##########

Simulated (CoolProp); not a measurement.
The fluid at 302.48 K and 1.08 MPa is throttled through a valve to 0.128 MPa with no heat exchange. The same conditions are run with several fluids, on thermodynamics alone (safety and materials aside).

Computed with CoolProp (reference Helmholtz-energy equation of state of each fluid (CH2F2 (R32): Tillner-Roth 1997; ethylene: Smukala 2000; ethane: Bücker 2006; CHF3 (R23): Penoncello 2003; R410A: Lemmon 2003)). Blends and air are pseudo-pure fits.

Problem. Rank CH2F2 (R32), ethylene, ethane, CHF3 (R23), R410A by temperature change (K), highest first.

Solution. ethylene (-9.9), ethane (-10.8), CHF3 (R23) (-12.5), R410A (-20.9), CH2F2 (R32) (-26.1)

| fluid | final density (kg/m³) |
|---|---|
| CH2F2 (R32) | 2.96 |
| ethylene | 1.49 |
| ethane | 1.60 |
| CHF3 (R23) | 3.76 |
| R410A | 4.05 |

##########

• **ASSIGNMENT**
Please restate the records word for word. Go from the first line to the line with "The fluid at" and include both.

• **WRITTEN SOLUTION**
Simulated (CoolProp); not a measurement.
The fluid at 302.48 K and 1.08 MPa is throttled through a valve to 0.128 MPa with no heat exchange. The same conditions are run with several fluids, on thermodynamics alone (safety and materials aside).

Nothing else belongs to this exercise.